*TASK ITEM*
Beneath this line are the data; copy exactly the part of them that opens with the line containing "D: [F][Zr]([Br])([F])[F] (ZrBrF3; site = Zr)" and closes with the line containing "9.55 | 7.37 |", and only that part.

[Start of section]
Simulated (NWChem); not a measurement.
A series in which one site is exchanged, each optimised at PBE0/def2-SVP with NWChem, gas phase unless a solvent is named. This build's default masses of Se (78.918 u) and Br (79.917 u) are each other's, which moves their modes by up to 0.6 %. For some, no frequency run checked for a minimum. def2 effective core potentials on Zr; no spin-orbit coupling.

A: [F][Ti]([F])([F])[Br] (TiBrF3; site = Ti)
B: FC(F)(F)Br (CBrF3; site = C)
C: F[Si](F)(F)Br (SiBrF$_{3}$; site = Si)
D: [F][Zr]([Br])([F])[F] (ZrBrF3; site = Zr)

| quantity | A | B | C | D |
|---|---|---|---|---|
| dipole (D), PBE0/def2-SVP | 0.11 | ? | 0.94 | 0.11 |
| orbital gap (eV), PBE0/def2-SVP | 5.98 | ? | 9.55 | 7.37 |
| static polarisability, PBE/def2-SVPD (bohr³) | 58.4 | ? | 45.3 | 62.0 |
[End of section]

*TASK RESPONSE*
D: [F][Zr]([Br])([F])[F] (ZrBrF3; site = Zr)

| quantity | A | B | C | D |
|---|---|---|---|---|
| dipole (D), PBE0/def2-SVP | 0.11 | ? | 0.94 | 0.11 |
| orbital gap (eV), PBE0/def2-SVP | 5.98 | ? | 9.55 | 7.37 |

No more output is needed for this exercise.